═════ Listed records

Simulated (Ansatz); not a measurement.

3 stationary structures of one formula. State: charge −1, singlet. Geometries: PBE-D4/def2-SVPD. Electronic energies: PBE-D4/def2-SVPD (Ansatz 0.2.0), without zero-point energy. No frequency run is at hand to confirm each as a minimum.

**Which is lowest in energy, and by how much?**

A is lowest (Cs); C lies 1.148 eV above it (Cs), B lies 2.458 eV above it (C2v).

══════════

Work instruction - Copy out the entire listing above exactly.

Written response -
Simulated (Ansatz); not a measurement.

3 stationary structures of one formula. State: charge −1, singlet. Geometries: PBE-D4/def2-SVPD. Electronic energies: PBE-D4/def2-SVPD (Ansatz 0.2.0), without zero-point energy. No frequency run is at hand to confirm each as a minimum.

**Which is lowest in energy, and by how much?**

A is lowest (Cs); C lies 1.148 eV above it (Cs), B lies 2.458 eV above it (C2v).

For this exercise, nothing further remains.